▶ [Recorded information]
Start of Block

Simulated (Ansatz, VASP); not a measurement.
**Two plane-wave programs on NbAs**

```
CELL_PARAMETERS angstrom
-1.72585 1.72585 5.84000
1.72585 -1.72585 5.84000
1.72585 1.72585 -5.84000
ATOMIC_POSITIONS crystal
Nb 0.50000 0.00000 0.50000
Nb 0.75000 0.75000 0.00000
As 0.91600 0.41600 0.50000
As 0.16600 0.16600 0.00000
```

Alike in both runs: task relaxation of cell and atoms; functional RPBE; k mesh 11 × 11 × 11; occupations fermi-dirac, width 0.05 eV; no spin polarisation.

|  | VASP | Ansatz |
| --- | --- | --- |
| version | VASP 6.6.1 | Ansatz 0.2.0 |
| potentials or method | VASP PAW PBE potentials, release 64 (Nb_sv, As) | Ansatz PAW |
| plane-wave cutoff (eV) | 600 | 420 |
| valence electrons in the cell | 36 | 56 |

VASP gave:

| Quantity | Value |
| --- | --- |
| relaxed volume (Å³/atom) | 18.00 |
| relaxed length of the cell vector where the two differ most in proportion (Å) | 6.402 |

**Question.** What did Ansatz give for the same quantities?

End of Block

▶ [Exercise] The whole listing above needs to be reproduced exactly.

▶ [Answer box]
Simulated (Ansatz, VASP); not a measurement.
**Two plane-wave programs on NbAs**

```
CELL_PARAMETERS angstrom
-1.72585 1.72585 5.84000
1.72585 -1.72585 5.84000
1.72585 1.72585 -5.84000
ATOMIC_POSITIONS crystal
Nb 0.50000 0.00000 0.50000
Nb 0.75000 0.75000 0.00000
As 0.91600 0.41600 0.50000
As 0.16600 0.16600 0.00000
```

Alike in both runs: task relaxation of cell and atoms; functional RPBE; k mesh 11 × 11 × 11; occupations fermi-dirac, width 0.05 eV; no spin polarisation.

|  | VASP | Ansatz |
| --- | --- | --- |
| version | VASP 6.6.1 | Ansatz 0.2.0 |
| potentials or method | VASP PAW PBE potentials, release 64 (Nb_sv, As) | Ansatz PAW |
| plane-wave cutoff (eV) | 600 | 420 |
| valence electrons in the cell | 36 | 56 |

VASP gave:

| Quantity | Value |
| --- | --- |
| relaxed volume (Å³/atom) | 18.00 |
| relaxed length of the cell vector where the two differ most in proportion (Å) | 6.402 |

**Question.** What did Ansatz give for the same quantities?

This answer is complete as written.